_Record excerpts_
[Start of Attachment]

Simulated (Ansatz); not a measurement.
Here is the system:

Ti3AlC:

[End of Attachment]

_Exercise_
The records must be given again in full, exactly as they were written.

_Exercise answer_
Simulated (Ansatz); not a measurement.
Here is the system:

Ti3AlC:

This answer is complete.